### INFORMATION
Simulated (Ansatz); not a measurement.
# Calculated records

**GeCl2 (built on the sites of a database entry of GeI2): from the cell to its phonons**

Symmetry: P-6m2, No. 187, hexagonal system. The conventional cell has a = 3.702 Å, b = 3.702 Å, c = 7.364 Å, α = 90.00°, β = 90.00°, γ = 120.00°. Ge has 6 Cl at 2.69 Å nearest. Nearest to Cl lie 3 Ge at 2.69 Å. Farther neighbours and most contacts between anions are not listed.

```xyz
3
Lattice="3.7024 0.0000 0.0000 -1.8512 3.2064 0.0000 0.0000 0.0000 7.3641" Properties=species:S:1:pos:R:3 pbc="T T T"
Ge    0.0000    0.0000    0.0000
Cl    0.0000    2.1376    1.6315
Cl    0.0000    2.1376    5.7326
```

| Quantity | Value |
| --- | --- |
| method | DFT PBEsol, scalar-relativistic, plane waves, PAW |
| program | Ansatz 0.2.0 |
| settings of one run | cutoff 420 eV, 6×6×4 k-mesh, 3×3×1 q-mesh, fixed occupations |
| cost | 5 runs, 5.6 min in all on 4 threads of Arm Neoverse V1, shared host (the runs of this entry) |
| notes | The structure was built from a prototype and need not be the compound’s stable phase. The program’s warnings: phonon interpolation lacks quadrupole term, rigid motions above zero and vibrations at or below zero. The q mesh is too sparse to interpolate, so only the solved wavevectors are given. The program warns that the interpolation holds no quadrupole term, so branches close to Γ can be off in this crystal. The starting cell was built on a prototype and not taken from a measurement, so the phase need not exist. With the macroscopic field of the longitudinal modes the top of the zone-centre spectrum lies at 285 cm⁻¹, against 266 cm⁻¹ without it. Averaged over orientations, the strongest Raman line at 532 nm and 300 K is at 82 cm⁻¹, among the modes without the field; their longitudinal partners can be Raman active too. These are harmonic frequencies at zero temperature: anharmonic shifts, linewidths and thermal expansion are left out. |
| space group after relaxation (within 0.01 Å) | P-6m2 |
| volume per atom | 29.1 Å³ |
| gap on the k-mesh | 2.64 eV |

### WORK REQUEST
If a line comes after the one with "this entry) |", leave it out; reproduce exactly every line of the material from the first up to and including that one.

### RESPONSE
Simulated (Ansatz); not a measurement.
# Calculated records

**GeCl2 (built on the sites of a database entry of GeI2): from the cell to its phonons**

Symmetry: P-6m2, No. 187, hexagonal system. The conventional cell has a = 3.702 Å, b = 3.702 Å, c = 7.364 Å, α = 90.00°, β = 90.00°, γ = 120.00°. Ge has 6 Cl at 2.69 Å nearest. Nearest to Cl lie 3 Ge at 2.69 Å. Farther neighbours and most contacts between anions are not listed.

```xyz
3
Lattice="3.7024 0.0000 0.0000 -1.8512 3.2064 0.0000 0.0000 0.0000 7.3641" Properties=species:S:1:pos:R:3 pbc="T T T"
Ge    0.0000    0.0000    0.0000
Cl    0.0000    2.1376    1.6315
Cl    0.0000    2.1376    5.7326
```

| Quantity | Value |
| --- | --- |
| method | DFT PBEsol, scalar-relativistic, plane waves, PAW |
| program | Ansatz 0.2.0 |
| settings of one run | cutoff 420 eV, 6×6×4 k-mesh, 3×3×1 q-mesh, fixed occupations |
| cost | 5 runs, 5.6 min in all on 4 threads of Arm Neoverse V1, shared host (the runs of this entry) |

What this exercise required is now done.